> **Recorded data**
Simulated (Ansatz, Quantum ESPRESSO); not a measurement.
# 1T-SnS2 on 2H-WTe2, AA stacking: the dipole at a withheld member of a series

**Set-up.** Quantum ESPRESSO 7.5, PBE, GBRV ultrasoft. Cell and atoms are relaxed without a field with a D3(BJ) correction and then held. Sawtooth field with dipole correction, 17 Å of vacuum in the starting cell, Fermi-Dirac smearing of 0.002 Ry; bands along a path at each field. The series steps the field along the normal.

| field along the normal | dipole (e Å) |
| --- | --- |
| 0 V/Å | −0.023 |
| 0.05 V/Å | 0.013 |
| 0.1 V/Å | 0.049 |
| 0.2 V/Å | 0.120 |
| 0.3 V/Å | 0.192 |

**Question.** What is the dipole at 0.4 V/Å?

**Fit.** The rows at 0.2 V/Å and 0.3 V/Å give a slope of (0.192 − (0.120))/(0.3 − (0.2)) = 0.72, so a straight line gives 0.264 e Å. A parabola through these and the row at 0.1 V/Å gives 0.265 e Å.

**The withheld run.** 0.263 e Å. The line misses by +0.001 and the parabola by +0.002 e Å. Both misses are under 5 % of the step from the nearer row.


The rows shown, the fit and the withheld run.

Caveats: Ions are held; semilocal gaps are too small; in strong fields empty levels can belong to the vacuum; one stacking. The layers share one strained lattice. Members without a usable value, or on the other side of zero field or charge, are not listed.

> **Work instruction**
Please reproduce exactly the lines from the first one of the records above through the line containing "along the normal.", both included, and nothing else.

> **Written answer**
Simulated (Ansatz, Quantum ESPRESSO); not a measurement.
# 1T-SnS2 on 2H-WTe2, AA stacking: the dipole at a withheld member of a series

**Set-up.** Quantum ESPRESSO 7.5, PBE, GBRV ultrasoft. Cell and atoms are relaxed without a field with a D3(BJ) correction and then held. Sawtooth field with dipole correction, 17 Å of vacuum in the starting cell, Fermi-Dirac smearing of 0.002 Ry; bands along a path at each field. The series steps the field along the normal.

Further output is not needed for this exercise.